- [Work order]: The data below must be returned in full and exactly.

- [Provided data]:
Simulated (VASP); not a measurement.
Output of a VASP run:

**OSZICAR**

- [Written response]:
Simulated (VASP); not a measurement.
Output of a VASP run:

**OSZICAR**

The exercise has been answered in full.